◆ Information shown ◆
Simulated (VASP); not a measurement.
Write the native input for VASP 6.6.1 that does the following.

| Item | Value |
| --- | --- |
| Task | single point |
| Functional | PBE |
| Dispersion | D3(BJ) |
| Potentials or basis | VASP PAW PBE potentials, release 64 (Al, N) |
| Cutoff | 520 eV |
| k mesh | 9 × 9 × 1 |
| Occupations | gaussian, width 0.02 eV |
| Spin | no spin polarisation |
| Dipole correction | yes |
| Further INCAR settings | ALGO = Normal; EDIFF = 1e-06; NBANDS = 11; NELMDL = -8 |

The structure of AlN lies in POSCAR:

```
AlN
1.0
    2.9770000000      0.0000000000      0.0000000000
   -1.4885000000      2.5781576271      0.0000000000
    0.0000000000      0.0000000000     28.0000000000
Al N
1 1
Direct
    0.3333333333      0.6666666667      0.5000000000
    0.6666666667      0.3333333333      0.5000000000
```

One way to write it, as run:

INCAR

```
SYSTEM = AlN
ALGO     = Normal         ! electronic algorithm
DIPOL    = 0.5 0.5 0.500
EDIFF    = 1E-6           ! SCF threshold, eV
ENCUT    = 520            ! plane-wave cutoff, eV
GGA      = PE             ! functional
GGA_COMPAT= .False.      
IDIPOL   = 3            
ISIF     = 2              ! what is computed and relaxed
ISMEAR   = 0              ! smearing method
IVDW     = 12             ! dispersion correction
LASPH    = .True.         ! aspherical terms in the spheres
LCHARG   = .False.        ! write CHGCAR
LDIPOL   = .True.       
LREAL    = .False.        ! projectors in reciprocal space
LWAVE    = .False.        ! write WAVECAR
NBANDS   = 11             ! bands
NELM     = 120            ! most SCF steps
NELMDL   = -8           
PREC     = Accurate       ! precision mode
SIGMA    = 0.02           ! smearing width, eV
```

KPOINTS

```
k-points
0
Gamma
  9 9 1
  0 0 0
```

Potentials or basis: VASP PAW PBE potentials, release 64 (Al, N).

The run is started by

◆ Assignment ◆
Repeat exactly the lines of the listing from its first line through the line that holds "Cutoff | 520 eV |". Nothing else should appear.

◆ Answer box ◆
Simulated (VASP); not a measurement.
Write the native input for VASP 6.6.1 that does the following.

| Item | Value |
| --- | --- |
| Task | single point |
| Functional | PBE |
| Dispersion | D3(BJ) |
| Potentials or basis | VASP PAW PBE potentials, release 64 (Al, N) |
| Cutoff | 520 eV |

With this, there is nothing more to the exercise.